....
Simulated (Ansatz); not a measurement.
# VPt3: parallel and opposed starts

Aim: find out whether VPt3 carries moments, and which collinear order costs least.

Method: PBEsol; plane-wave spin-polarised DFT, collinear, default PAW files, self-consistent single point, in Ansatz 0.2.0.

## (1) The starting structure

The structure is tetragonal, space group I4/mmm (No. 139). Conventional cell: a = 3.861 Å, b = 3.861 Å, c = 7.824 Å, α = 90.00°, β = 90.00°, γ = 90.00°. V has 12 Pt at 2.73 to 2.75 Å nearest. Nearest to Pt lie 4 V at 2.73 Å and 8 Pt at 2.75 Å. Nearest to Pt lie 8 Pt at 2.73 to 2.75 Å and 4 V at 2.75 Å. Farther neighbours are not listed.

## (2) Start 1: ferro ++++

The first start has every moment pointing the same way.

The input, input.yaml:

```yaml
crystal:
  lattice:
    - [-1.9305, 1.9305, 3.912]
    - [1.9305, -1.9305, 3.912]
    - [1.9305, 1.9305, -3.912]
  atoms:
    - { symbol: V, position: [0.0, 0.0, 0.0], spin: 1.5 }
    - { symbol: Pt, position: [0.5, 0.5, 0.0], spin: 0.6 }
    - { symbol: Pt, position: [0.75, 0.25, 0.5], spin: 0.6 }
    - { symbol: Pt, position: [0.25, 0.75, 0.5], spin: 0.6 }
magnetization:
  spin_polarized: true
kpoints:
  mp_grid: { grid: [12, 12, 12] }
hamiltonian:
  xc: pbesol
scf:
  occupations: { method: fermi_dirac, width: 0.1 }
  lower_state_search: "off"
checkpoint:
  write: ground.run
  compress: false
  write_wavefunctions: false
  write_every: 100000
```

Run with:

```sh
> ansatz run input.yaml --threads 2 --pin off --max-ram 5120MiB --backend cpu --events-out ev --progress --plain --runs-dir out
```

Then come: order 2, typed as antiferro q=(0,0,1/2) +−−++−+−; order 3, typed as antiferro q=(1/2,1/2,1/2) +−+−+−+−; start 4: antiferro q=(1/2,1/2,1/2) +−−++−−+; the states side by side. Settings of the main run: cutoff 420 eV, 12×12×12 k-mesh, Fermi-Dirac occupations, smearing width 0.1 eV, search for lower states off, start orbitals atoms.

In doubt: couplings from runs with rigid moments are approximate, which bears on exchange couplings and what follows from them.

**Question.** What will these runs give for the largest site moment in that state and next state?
....

*REQUIRED ACTION:*
Look above for the line with "## (2) Start 1: ferro ++++" and the line with "In doubt: couplings"; transcribe both and all lines in between, exactly, and nothing else.

*YOUR RESPONSE:*
## (2) Start 1: ferro ++++

The first start has every moment pointing the same way.

The input, input.yaml:

```yaml
crystal:
  lattice:
    - [-1.9305, 1.9305, 3.912]
    - [1.9305, -1.9305, 3.912]
    - [1.9305, 1.9305, -3.912]
  atoms:
    - { symbol: V, position: [0.0, 0.0, 0.0], spin: 1.5 }
    - { symbol: Pt, position: [0.5, 0.5, 0.0], spin: 0.6 }
    - { symbol: Pt, position: [0.75, 0.25, 0.5], spin: 0.6 }
    - { symbol: Pt, position: [0.25, 0.75, 0.5], spin: 0.6 }
magnetization:
  spin_polarized: true
kpoints:
  mp_grid: { grid: [12, 12, 12] }
hamiltonian:
  xc: pbesol
scf:
  occupations: { method: fermi_dirac, width: 0.1 }
  lower_state_search: "off"
checkpoint:
  write: ground.run
  compress: false
  write_wavefunctions: false
  write_every: 100000
```

Run with:

```sh
> ansatz run input.yaml --threads 2 --pin off --max-ram 5120MiB --backend cpu --events-out ev --progress --plain --runs-dir out
```

Then come: order 2, typed as antiferro q=(0,0,1/2) +−−++−+−; order 3, typed as antiferro q=(1/2,1/2,1/2) +−+−+−+−; start 4: antiferro q=(1/2,1/2,1/2) +−−++−−+; the states side by side. Settings of the main run: cutoff 420 eV, 12×12×12 k-mesh, Fermi-Dirac occupations, smearing width 0.1 eV, search for lower states off, start orbitals atoms.

In doubt: couplings from runs with rigid moments are approximate, which bears on exchange couplings and what follows from them.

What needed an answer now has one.